**Given data:**
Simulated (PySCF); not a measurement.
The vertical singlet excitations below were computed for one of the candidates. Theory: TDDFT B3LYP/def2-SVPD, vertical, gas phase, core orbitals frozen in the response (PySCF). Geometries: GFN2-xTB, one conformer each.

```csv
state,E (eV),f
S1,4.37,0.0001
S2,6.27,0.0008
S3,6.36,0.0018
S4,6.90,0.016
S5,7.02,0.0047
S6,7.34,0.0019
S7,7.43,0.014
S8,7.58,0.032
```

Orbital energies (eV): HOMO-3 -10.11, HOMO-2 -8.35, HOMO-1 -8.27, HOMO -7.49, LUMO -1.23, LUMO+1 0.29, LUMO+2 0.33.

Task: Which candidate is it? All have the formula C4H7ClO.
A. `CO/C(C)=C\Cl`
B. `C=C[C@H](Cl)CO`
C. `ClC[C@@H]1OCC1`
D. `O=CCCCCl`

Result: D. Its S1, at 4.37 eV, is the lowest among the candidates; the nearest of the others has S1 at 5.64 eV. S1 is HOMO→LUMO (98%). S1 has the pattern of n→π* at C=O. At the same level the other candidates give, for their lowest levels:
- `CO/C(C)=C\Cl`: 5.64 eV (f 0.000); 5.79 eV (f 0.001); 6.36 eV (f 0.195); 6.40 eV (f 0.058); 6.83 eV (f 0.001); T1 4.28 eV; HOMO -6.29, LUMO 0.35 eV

**Work item:** Give the listing again, word for word.

**Task solution:**
Simulated (PySCF); not a measurement.
The vertical singlet excitations below were computed for one of the candidates. Theory: TDDFT B3LYP/def2-SVPD, vertical, gas phase, core orbitals frozen in the response (PySCF). Geometries: GFN2-xTB, one conformer each.

```csv
state,E (eV),f
S1,4.37,0.0001
S2,6.27,0.0008
S3,6.36,0.0018
S4,6.90,0.016
S5,7.02,0.0047
S6,7.34,0.0019
S7,7.43,0.014
S8,7.58,0.032
```

Orbital energies (eV): HOMO-3 -10.11, HOMO-2 -8.35, HOMO-1 -8.27, HOMO -7.49, LUMO -1.23, LUMO+1 0.29, LUMO+2 0.33.

Task: Which candidate is it? All have the formula C4H7ClO.
A. `CO/C(C)=C\Cl`
B. `C=C[C@H](Cl)CO`
C. `ClC[C@@H]1OCC1`
D. `O=CCCCCl`

Result: D. Its S1, at 4.37 eV, is the lowest among the candidates; the nearest of the others has S1 at 5.64 eV. S1 is HOMO→LUMO (98%). S1 has the pattern of n→π* at C=O. At the same level the other candidates give, for their lowest levels:
- `CO/C(C)=C\Cl`: 5.64 eV (f 0.000); 5.79 eV (f 0.001); 6.36 eV (f 0.195); 6.40 eV (f 0.058); 6.83 eV (f 0.001); T1 4.28 eV; HOMO -6.29, LUMO 0.35 eV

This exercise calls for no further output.